━━━━━━━━

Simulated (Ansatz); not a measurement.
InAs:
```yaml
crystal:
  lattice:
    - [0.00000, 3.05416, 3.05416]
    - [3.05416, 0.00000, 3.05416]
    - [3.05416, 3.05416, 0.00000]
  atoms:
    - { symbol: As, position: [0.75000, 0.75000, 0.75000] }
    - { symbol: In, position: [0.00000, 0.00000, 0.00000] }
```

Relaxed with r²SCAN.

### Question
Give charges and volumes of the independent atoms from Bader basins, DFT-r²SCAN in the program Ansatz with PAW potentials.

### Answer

━━━━━━━━

> Work task
Render every record verbatim. Nothing should be left out.

> Task solution
Simulated (Ansatz); not a measurement.
InAs:
```yaml
crystal:
  lattice:
    - [0.00000, 3.05416, 3.05416]
    - [3.05416, 0.00000, 3.05416]
    - [3.05416, 3.05416, 0.00000]
  atoms:
    - { symbol: As, position: [0.75000, 0.75000, 0.75000] }
    - { symbol: In, position: [0.00000, 0.00000, 0.00000] }
```

Relaxed with r²SCAN.

### Question
Give charges and volumes of the independent atoms from Bader basins, DFT-r²SCAN in the program Ansatz with PAW potentials.

### Answer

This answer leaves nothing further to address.